## DATA TO EXAMINE
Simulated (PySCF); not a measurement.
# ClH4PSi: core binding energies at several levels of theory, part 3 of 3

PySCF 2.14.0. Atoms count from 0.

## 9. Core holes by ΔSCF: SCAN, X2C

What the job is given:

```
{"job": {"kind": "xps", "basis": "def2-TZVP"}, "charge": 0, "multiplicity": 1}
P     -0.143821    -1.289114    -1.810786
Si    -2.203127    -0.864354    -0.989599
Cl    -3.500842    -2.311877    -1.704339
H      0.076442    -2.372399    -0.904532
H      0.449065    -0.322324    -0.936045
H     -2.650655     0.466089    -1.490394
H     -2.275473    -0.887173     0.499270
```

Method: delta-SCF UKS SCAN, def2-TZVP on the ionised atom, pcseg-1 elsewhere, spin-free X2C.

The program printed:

## EXERCISE
Print the records once more, exactly as they were given.

## RESULT
Simulated (PySCF); not a measurement.
# ClH4PSi: core binding energies at several levels of theory, part 3 of 3

PySCF 2.14.0. Atoms count from 0.

## 9. Core holes by ΔSCF: SCAN, X2C

What the job is given:

```
{"job": {"kind": "xps", "basis": "def2-TZVP"}, "charge": 0, "multiplicity": 1}
P     -0.143821    -1.289114    -1.810786
Si    -2.203127    -0.864354    -0.989599
Cl    -3.500842    -2.311877    -1.704339
H      0.076442    -2.372399    -0.904532
H      0.449065    -0.322324    -0.936045
H     -2.650655     0.466089    -1.490394
H     -2.275473    -0.887173     0.499270
```

Method: delta-SCF UKS SCAN, def2-TZVP on the ionised atom, pcseg-1 elsewhere, spin-free X2C.

The program printed:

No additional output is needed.